### Assigned task:
Write out the data below exactly, from its first line to the line containing "[Logs are printed", that line included.

### Provided material:
◇ ◇ ◇

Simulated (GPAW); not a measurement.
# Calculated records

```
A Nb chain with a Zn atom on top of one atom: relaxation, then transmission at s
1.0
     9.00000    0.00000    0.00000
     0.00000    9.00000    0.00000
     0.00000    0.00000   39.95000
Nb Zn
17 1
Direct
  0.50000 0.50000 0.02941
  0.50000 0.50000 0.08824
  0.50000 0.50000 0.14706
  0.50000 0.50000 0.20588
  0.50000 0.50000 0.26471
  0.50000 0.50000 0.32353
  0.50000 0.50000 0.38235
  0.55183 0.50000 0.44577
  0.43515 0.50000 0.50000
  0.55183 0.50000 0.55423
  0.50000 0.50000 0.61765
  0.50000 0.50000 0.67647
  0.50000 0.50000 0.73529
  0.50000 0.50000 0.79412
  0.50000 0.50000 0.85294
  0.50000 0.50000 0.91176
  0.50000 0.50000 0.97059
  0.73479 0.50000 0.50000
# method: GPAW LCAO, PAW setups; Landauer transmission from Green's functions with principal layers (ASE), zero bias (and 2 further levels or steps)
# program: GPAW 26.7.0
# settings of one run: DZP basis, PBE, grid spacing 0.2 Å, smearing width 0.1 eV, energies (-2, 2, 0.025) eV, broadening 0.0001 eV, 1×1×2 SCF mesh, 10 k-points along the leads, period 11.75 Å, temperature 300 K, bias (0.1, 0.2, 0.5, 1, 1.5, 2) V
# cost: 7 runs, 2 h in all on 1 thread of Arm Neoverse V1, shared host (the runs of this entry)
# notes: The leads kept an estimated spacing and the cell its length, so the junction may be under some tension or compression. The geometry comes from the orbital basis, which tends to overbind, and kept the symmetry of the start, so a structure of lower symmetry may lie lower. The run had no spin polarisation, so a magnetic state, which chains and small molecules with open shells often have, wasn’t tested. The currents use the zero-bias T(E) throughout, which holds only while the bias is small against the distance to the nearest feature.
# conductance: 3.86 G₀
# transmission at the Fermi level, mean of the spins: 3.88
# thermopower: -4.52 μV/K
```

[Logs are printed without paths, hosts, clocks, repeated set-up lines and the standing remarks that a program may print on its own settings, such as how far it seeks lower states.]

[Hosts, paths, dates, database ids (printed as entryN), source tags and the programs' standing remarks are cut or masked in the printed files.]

◇ ◇ ◇

### Task answer:
Simulated (GPAW); not a measurement.
# Calculated records

```
A Nb chain with a Zn atom on top of one atom: relaxation, then transmission at s
1.0
     9.00000    0.00000    0.00000
     0.00000    9.00000    0.00000
     0.00000    0.00000   39.95000
Nb Zn
17 1
Direct
  0.50000 0.50000 0.02941
  0.50000 0.50000 0.08824
  0.50000 0.50000 0.14706
  0.50000 0.50000 0.20588
  0.50000 0.50000 0.26471
  0.50000 0.50000 0.32353
  0.50000 0.50000 0.38235
  0.55183 0.50000 0.44577
  0.43515 0.50000 0.50000
  0.55183 0.50000 0.55423
  0.50000 0.50000 0.61765
  0.50000 0.50000 0.67647
  0.50000 0.50000 0.73529
  0.50000 0.50000 0.79412
  0.50000 0.50000 0.85294
  0.50000 0.50000 0.91176
  0.50000 0.50000 0.97059
  0.73479 0.50000 0.50000
# method: GPAW LCAO, PAW setups; Landauer transmission from Green's functions with principal layers (ASE), zero bias (and 2 further levels or steps)
# program: GPAW 26.7.0
# settings of one run: DZP basis, PBE, grid spacing 0.2 Å, smearing width 0.1 eV, energies (-2, 2, 0.025) eV, broadening 0.0001 eV, 1×1×2 SCF mesh, 10 k-points along the leads, period 11.75 Å, temperature 300 K, bias (0.1, 0.2, 0.5, 1, 1.5, 2) V
# cost: 7 runs, 2 h in all on 1 thread of Arm Neoverse V1, shared host (the runs of this entry)
# notes: The leads kept an estimated spacing and the cell its length, so the junction may be under some tension or compression. The geometry comes from the orbital basis, which tends to overbind, and kept the symmetry of the start, so a structure of lower symmetry may lie lower. The run had no spin polarisation, so a magnetic state, which chains and small molecules with open shells often have, wasn’t tested. The currents use the zero-bias T(E) throughout, which holds only while the bias is small against the distance to the nearest feature.
# conductance: 3.86 G₀
# transmission at the Fermi level, mean of the spins: 3.88
# thermopower: -4.52 μV/K
```

[Logs are printed without paths, hosts, clocks, repeated set-up lines and the standing remarks that a program may print on its own settings, such as how far it seeks lower states.]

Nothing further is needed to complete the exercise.